▶ Dataset entries:
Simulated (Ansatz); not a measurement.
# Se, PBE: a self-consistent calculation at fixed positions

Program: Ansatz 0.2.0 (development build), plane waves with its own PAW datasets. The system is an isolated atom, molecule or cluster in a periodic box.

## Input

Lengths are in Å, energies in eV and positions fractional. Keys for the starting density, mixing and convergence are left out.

▶ Brief: A precise copy of the whole listing is the expected answer.

▶ Your response:
Simulated (Ansatz); not a measurement.
# Se, PBE: a self-consistent calculation at fixed positions

Program: Ansatz 0.2.0 (development build), plane waves with its own PAW datasets. The system is an isolated atom, molecule or cluster in a periodic box.

## Input

Lengths are in Å, energies in eV and positions fractional. Keys for the starting density, mixing and convergence are left out.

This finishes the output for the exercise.